> _ASSIGNED TASK_
Beginning with the first line and ending with the one containing "(eV) | none |", copy the lines of the listing below exactly; omit everything else.

> _THE DATA_
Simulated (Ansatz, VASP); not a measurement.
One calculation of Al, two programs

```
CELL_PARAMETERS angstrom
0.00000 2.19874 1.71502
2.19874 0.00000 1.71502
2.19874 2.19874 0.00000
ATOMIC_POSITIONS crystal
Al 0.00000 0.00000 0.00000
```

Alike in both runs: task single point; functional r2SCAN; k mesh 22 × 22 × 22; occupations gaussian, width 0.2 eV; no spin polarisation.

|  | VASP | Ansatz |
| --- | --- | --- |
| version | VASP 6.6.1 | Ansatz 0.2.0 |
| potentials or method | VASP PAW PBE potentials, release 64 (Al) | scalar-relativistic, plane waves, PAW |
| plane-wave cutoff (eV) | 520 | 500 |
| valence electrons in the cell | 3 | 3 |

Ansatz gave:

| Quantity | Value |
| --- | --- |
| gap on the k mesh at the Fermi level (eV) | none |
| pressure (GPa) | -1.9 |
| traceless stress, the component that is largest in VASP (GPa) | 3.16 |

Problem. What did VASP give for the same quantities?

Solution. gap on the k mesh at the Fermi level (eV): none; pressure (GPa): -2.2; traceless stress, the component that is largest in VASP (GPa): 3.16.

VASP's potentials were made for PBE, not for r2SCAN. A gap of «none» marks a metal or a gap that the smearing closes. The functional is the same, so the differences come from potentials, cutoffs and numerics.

> _RESPONSE_
Simulated (Ansatz, VASP); not a measurement.
One calculation of Al, two programs

```
CELL_PARAMETERS angstrom
0.00000 2.19874 1.71502
2.19874 0.00000 1.71502
2.19874 2.19874 0.00000
ATOMIC_POSITIONS crystal
Al 0.00000 0.00000 0.00000
```

Alike in both runs: task single point; functional r2SCAN; k mesh 22 × 22 × 22; occupations gaussian, width 0.2 eV; no spin polarisation.

|  | VASP | Ansatz |
| --- | --- | --- |
| version | VASP 6.6.1 | Ansatz 0.2.0 |
| potentials or method | VASP PAW PBE potentials, release 64 (Al) | scalar-relativistic, plane waves, PAW |
| plane-wave cutoff (eV) | 520 | 500 |
| valence electrons in the cell | 3 | 3 |

Ansatz gave:

| Quantity | Value |
| --- | --- |
| gap on the k mesh at the Fermi level (eV) | none |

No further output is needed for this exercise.